Assignment:
Write out the records word for word.

Data for review:
-----

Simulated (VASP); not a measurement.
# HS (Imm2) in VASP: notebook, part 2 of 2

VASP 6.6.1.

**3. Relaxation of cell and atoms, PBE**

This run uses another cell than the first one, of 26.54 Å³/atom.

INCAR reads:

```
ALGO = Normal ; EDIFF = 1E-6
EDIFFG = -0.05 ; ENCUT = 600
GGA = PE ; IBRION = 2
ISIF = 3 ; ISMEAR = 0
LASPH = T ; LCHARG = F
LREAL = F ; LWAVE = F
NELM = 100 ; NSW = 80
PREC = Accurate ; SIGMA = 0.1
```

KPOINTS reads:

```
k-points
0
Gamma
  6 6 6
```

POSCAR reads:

-----

Response:
Simulated (VASP); not a measurement.
# HS (Imm2) in VASP: notebook, part 2 of 2

VASP 6.6.1.

**3. Relaxation of cell and atoms, PBE**

This run uses another cell than the first one, of 26.54 Å³/atom.

INCAR reads:

```
ALGO = Normal ; EDIFF = 1E-6
EDIFFG = -0.05 ; ENCUT = 600
GGA = PE ; IBRION = 2
ISIF = 3 ; ISMEAR = 0
LASPH = T ; LCHARG = F
LREAL = F ; LWAVE = F
NELM = 100 ; NSW = 80
PREC = Accurate ; SIGMA = 0.1
```

KPOINTS reads:

```
k-points
0
Gamma
  6 6 6
```

POSCAR reads:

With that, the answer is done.